Study material Start Marker

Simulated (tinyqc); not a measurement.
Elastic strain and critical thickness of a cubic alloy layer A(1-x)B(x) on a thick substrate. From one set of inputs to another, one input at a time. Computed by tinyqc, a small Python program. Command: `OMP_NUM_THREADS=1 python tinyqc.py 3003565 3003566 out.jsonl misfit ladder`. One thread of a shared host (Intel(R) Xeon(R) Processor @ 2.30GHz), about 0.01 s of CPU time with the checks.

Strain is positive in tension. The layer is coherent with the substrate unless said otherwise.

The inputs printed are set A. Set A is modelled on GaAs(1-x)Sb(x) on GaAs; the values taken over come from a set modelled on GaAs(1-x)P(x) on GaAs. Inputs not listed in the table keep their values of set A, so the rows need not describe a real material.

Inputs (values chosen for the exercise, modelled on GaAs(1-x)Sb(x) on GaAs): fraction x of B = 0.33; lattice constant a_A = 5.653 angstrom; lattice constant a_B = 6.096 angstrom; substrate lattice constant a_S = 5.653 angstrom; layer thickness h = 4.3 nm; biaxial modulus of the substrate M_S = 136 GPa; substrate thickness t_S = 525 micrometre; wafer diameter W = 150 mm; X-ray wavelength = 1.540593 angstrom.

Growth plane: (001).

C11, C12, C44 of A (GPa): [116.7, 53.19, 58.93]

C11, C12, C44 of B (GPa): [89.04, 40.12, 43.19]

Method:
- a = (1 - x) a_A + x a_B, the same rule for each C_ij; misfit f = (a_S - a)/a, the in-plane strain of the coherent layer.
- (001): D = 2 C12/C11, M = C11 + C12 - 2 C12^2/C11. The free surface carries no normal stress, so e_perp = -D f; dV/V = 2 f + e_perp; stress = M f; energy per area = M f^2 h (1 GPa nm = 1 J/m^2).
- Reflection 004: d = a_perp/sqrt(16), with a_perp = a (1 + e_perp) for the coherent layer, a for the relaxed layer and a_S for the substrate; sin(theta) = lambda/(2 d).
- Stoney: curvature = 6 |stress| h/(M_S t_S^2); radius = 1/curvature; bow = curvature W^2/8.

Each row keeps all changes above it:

Study material End Marker

--- Action item ---
The first line of the records begins the span, and the line containing "The inputs printed" ends it. Reproduce that span exactly, both ends included.

--- Answer section ---
Simulated (tinyqc); not a measurement.
Elastic strain and critical thickness of a cubic alloy layer A(1-x)B(x) on a thick substrate. From one set of inputs to another, one input at a time. Computed by tinyqc, a small Python program. Command: `OMP_NUM_THREADS=1 python tinyqc.py 3003565 3003566 out.jsonl misfit ladder`. One thread of a shared host (Intel(R) Xeon(R) Processor @ 2.30GHz), about 0.01 s of CPU time with the checks.

Strain is positive in tension. The layer is coherent with the substrate unless said otherwise.

The inputs printed are set A. Set A is modelled on GaAs(1-x)Sb(x) on GaAs; the values taken over come from a set modelled on GaAs(1-x)P(x) on GaAs. Inputs not listed in the table keep their values of set A, so the rows need not describe a real material.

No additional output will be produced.